* [Required action]: Each line of the data must be set down again without a single difference.

________________________
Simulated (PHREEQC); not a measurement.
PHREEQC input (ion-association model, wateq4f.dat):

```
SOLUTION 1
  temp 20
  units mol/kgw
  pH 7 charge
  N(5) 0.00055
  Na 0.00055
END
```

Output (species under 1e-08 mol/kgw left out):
________________________

* [Exercise response]:
Simulated (PHREEQC); not a measurement.
PHREEQC input (ion-association model, wateq4f.dat):

```
SOLUTION 1
  temp 20
  units mol/kgw
  pH 7 charge
  N(5) 0.00055
  Na 0.00055
END
```

Output (species under 1e-08 mol/kgw left out):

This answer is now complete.